__Work instruction__
Nothing in the entries may change when they are transcribed.

__Information supplied__
-=-=-
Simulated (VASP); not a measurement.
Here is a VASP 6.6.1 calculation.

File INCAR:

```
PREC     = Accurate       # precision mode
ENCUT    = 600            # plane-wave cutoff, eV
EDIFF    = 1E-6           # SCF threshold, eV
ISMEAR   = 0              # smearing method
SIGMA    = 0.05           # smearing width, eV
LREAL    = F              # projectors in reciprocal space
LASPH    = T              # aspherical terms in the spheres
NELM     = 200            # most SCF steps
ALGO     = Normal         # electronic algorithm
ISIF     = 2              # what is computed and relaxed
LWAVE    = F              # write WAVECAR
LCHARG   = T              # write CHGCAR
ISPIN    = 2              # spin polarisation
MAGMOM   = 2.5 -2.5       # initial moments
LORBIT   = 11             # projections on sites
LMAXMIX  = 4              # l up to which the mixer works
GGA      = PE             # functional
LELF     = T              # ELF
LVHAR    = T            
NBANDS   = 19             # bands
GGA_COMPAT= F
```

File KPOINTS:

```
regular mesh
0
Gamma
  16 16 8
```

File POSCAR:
-=-=-

__Task answer__
Simulated (VASP); not a measurement.
Here is a VASP 6.6.1 calculation.

File INCAR:

```
PREC     = Accurate       # precision mode
ENCUT    = 600            # plane-wave cutoff, eV
EDIFF    = 1E-6           # SCF threshold, eV
ISMEAR   = 0              # smearing method
SIGMA    = 0.05           # smearing width, eV
LREAL    = F              # projectors in reciprocal space
LASPH    = T              # aspherical terms in the spheres
NELM     = 200            # most SCF steps
ALGO     = Normal         # electronic algorithm
ISIF     = 2              # what is computed and relaxed
LWAVE    = F              # write WAVECAR
LCHARG   = T              # write CHGCAR
ISPIN    = 2              # spin polarisation
MAGMOM   = 2.5 -2.5       # initial moments
LORBIT   = 11             # projections on sites
LMAXMIX  = 4              # l up to which the mixer works
GGA      = PE             # functional
LELF     = T              # ELF
LVHAR    = T            
NBANDS   = 19             # bands
GGA_COMPAT= F
```

File KPOINTS:

```
regular mesh
0
Gamma
  16 16 8
```

File POSCAR:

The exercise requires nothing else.